• [REQUIREMENT]: Please retype the records below exactly, from the first line down to and including the line with "Alike in both".

*** Opening of RECORDED INFORMATION ***

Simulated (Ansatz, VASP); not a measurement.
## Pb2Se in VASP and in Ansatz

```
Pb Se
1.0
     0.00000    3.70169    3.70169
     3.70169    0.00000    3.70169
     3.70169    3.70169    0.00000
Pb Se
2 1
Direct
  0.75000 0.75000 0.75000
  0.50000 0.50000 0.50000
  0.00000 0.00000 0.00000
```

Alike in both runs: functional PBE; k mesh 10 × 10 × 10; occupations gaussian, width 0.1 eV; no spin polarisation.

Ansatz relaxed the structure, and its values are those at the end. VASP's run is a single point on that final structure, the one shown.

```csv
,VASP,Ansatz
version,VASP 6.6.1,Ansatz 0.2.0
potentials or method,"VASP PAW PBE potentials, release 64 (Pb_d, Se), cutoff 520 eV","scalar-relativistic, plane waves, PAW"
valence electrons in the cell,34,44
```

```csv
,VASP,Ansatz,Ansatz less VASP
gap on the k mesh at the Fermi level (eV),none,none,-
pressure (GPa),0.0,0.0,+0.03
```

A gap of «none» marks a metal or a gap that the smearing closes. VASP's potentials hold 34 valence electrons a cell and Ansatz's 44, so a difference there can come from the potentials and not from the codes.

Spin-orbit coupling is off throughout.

*** Close of RECORDED INFORMATION ***

• [TASK RESULT]:
Simulated (Ansatz, VASP); not a measurement.
## Pb2Se in VASP and in Ansatz

```
Pb Se
1.0
     0.00000    3.70169    3.70169
     3.70169    0.00000    3.70169
     3.70169    3.70169    0.00000
Pb Se
2 1
Direct
  0.75000 0.75000 0.75000
  0.50000 0.50000 0.50000
  0.00000 0.00000 0.00000
```

Alike in both runs: functional PBE; k mesh 10 × 10 × 10; occupations gaussian, width 0.1 eV; no spin polarisation.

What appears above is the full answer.